— Required action —
Reproduce the top of the data verbatim, through and including the line that contains "Left: the surroundings".

= Beginning of Section =

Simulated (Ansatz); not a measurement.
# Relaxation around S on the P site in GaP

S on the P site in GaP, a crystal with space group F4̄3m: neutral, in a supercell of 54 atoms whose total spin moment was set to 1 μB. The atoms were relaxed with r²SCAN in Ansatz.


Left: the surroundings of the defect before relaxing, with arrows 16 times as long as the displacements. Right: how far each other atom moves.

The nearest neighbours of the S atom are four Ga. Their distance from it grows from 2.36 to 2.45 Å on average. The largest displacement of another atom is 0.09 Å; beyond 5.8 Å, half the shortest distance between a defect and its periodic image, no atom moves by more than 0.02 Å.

= End of Section =

— Exercise response —
Simulated (Ansatz); not a measurement.
# Relaxation around S on the P site in GaP

S on the P site in GaP, a crystal with space group F4̄3m: neutral, in a supercell of 54 atoms whose total spin moment was set to 1 μB. The atoms were relaxed with r²SCAN in Ansatz.


Left: the surroundings of the defect before relaxing, with arrows 16 times as long as the displacements. Right: how far each other atom moves.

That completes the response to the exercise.